=======

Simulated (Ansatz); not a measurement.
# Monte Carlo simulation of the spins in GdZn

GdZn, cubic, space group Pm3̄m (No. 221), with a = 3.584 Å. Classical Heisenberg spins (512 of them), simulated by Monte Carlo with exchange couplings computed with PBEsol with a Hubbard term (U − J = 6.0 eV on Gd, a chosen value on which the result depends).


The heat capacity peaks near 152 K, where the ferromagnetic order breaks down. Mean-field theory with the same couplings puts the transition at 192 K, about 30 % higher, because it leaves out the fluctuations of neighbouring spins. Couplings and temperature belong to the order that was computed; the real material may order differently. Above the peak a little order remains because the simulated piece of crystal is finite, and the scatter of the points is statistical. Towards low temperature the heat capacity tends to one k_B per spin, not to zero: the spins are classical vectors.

=======

**ACTION ITEM**
Extract the first line above and each line after it up to and including the one with "GdZn, cubic, space", please, exactly and with nothing else.

**TASK ANSWER**
Simulated (Ansatz); not a measurement.
# Monte Carlo simulation of the spins in GdZn

GdZn, cubic, space group Pm3̄m (No. 221), with a = 3.584 Å. Classical Heisenberg spins (512 of them), simulated by Monte Carlo with exchange couplings computed with PBEsol with a Hubbard term (U − J = 6.0 eV on Gd, a chosen value on which the result depends).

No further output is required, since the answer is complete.